— DATA FOR REVIEW —
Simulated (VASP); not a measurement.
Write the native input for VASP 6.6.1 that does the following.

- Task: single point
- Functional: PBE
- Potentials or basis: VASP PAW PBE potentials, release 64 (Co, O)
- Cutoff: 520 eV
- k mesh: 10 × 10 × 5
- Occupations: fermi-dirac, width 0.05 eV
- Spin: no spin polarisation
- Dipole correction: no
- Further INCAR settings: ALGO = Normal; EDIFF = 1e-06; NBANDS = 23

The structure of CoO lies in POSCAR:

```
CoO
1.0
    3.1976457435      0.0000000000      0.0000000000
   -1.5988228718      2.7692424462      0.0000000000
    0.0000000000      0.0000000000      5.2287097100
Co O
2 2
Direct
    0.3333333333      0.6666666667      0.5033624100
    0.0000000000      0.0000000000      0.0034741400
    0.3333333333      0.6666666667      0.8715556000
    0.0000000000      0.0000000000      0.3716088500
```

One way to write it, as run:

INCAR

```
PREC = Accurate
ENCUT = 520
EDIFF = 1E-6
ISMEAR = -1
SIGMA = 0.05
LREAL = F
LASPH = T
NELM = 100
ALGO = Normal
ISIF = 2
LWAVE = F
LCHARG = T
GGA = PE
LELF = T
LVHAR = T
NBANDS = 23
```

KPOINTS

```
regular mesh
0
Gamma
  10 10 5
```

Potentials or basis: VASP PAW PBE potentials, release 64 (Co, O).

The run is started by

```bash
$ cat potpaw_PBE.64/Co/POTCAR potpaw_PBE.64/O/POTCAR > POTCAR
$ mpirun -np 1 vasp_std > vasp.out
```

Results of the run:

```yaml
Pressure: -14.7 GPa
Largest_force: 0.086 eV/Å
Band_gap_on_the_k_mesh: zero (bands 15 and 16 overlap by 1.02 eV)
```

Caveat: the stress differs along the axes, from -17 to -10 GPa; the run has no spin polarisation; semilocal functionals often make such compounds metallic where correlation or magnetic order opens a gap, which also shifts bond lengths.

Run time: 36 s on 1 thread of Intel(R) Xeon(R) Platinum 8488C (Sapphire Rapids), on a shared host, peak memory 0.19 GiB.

— WORK INSTRUCTION —
Everything from the line containing "Write the native" through the line containing "- Further INCAR" in the material above should be retyped exactly, both ends included, and nothing more.

— RESPONSE BOX —
Write the native input for VASP 6.6.1 that does the following.

- Task: single point
- Functional: PBE
- Potentials or basis: VASP PAW PBE potentials, release 64 (Co, O)
- Cutoff: 520 eV
- k mesh: 10 × 10 × 5
- Occupations: fermi-dirac, width 0.05 eV
- Spin: no spin polarisation
- Dipole correction: no
- Further INCAR settings: ALGO = Normal; EDIFF = 1e-06; NBANDS = 23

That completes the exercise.